Records shown>
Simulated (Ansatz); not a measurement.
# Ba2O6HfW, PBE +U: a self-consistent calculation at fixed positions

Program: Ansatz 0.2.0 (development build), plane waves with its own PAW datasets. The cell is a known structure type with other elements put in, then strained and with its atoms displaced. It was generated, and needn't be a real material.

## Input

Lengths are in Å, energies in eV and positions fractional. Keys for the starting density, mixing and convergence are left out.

Required action>
Starting with the first line of the data above, copy each line exactly until you reach the line with "# Ba2O6HfW, PBE"; include that line as well.

Written solution>
Simulated (Ansatz); not a measurement.
# Ba2O6HfW, PBE +U: a self-consistent calculation at fixed positions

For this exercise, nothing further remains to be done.